→ **Brief**
Reproduce precisely the lines between the start of the data below and the line with "1.00 | 0.66 |", both included.

→ **Data for analysis**
+ + +
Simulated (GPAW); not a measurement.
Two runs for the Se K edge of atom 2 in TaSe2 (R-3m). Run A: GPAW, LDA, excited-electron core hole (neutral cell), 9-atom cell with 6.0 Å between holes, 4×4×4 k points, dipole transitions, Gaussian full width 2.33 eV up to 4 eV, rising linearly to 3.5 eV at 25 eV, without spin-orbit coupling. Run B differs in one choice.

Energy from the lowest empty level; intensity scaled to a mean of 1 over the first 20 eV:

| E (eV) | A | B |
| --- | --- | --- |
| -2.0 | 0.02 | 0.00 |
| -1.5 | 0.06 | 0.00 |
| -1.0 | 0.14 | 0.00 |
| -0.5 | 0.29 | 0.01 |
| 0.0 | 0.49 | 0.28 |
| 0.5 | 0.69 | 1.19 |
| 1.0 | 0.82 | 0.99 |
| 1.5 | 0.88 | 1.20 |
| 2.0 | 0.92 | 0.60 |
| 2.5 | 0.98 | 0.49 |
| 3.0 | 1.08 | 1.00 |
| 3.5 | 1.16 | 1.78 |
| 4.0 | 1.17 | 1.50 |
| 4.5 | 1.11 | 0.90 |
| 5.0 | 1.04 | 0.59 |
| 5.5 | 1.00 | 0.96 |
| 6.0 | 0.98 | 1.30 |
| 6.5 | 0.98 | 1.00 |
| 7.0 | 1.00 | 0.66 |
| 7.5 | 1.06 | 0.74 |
+ + +

→ **Answer section**
Simulated (GPAW); not a measurement.
Two runs for the Se K edge of atom 2 in TaSe2 (R-3m). Run A: GPAW, LDA, excited-electron core hole (neutral cell), 9-atom cell with 6.0 Å between holes, 4×4×4 k points, dipole transitions, Gaussian full width 2.33 eV up to 4 eV, rising linearly to 3.5 eV at 25 eV, without spin-orbit coupling. Run B differs in one choice.

Energy from the lowest empty level; intensity scaled to a mean of 1 over the first 20 eV:

| E (eV) | A | B |
| --- | --- | --- |
| -2.0 | 0.02 | 0.00 |
| -1.5 | 0.06 | 0.00 |
| -1.0 | 0.14 | 0.00 |
| -0.5 | 0.29 | 0.01 |
| 0.0 | 0.49 | 0.28 |
| 0.5 | 0.69 | 1.19 |
| 1.0 | 0.82 | 0.99 |
| 1.5 | 0.88 | 1.20 |
| 2.0 | 0.92 | 0.60 |
| 2.5 | 0.98 | 0.49 |
| 3.0 | 1.08 | 1.00 |
| 3.5 | 1.16 | 1.78 |
| 4.0 | 1.17 | 1.50 |
| 4.5 | 1.11 | 0.90 |
| 5.0 | 1.04 | 0.59 |
| 5.5 | 1.00 | 0.96 |
| 6.0 | 0.98 | 1.30 |
| 6.5 | 0.98 | 1.00 |
| 7.0 | 1.00 | 0.66 |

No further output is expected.